■ Study material ■
┏━━
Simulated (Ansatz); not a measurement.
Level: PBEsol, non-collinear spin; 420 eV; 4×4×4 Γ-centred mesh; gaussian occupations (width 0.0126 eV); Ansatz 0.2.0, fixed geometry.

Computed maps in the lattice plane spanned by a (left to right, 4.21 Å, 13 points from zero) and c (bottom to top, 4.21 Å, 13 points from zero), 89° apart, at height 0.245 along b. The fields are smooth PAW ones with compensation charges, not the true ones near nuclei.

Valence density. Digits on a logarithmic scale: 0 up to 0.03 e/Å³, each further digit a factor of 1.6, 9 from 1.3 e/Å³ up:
┗━━

■ Requirement ■
Would you restate the material word for word, leaving nothing out?

■ Written reply ■
Simulated (Ansatz); not a measurement.
Level: PBEsol, non-collinear spin; 420 eV; 4×4×4 Γ-centred mesh; gaussian occupations (width 0.0126 eV); Ansatz 0.2.0, fixed geometry.

Computed maps in the lattice plane spanned by a (left to right, 4.21 Å, 13 points from zero) and c (bottom to top, 4.21 Å, 13 points from zero), 89° apart, at height 0.245 along b. The fields are smooth PAW ones with compensation charges, not the true ones near nuclei.

Valence density. Digits on a logarithmic scale: 0 up to 0.03 e/Å³, each further digit a factor of 1.6, 9 from 1.3 e/Å³ up:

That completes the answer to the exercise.